> Record excerpts:
'''

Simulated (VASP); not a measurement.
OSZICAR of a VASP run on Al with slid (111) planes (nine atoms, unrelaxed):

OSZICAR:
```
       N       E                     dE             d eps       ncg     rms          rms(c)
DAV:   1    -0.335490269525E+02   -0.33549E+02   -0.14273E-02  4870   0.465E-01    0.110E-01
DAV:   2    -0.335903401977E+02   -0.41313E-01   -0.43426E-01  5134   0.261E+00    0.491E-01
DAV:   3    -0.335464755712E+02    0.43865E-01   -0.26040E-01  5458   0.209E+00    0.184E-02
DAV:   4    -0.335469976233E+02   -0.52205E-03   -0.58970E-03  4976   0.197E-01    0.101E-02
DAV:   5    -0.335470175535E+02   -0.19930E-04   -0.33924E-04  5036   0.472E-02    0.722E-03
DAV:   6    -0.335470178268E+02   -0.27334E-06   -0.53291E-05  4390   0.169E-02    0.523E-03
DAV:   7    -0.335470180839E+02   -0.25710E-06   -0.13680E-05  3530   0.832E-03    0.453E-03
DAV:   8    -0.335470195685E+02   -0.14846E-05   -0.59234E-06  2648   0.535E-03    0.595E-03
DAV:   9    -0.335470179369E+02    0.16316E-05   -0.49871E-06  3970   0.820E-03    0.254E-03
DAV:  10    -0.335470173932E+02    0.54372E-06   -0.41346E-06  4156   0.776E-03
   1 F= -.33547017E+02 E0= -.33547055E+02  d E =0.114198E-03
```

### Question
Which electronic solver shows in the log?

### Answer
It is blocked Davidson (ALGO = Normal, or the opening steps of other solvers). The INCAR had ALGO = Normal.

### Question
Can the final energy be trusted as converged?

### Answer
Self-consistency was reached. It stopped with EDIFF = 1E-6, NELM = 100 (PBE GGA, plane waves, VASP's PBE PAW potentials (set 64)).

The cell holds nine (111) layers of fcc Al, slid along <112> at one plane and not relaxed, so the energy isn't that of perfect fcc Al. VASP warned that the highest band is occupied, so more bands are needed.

'''

Copy out the lines above exactly, beginning at the one that contains "Can the final energy be trusted as converged?" and ending at the one that contains "Self-consistency was reached.".

Can the final energy be trusted as converged?

### Answer
Self-consistency was reached. It stopped with EDIFF = 1E-6, NELM = 100 (PBE GGA, plane waves, VASP's PBE PAW potentials (set 64)).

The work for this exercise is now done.